→ **Activity**: Look below for the line containing "Case: elements placed"; from there through the line containing "Read the history and describe the run.", both lines included, please set down each line exactly and nothing else.

→ **Information provided**:
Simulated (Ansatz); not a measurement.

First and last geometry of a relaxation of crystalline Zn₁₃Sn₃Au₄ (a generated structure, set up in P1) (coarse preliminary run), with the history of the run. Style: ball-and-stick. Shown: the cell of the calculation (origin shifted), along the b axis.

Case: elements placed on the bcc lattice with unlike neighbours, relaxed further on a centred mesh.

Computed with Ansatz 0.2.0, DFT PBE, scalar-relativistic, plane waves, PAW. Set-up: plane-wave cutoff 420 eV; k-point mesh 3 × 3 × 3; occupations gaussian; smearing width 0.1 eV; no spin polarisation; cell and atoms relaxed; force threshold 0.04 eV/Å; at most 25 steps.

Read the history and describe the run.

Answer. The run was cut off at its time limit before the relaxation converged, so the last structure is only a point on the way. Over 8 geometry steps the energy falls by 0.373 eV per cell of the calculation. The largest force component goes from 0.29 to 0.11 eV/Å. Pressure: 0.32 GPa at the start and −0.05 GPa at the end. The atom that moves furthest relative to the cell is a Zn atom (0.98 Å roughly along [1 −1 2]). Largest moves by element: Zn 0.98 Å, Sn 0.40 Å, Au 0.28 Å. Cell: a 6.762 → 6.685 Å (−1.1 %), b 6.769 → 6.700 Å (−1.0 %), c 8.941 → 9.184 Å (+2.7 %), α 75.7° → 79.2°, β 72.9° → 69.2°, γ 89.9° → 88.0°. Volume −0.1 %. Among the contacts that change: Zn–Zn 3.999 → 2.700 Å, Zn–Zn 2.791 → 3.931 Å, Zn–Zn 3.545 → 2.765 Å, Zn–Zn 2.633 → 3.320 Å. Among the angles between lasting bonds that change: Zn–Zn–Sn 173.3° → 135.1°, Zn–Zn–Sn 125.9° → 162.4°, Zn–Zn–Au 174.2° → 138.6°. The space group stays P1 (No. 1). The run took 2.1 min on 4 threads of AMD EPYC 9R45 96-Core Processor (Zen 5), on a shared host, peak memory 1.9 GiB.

→ **Answer space**:
Case: elements placed on the bcc lattice with unlike neighbours, relaxed further on a centred mesh.

Computed with Ansatz 0.2.0, DFT PBE, scalar-relativistic, plane waves, PAW. Set-up: plane-wave cutoff 420 eV; k-point mesh 3 × 3 × 3; occupations gaussian; smearing width 0.1 eV; no spin polarisation; cell and atoms relaxed; force threshold 0.04 eV/Å; at most 25 steps.

Read the history and describe the run.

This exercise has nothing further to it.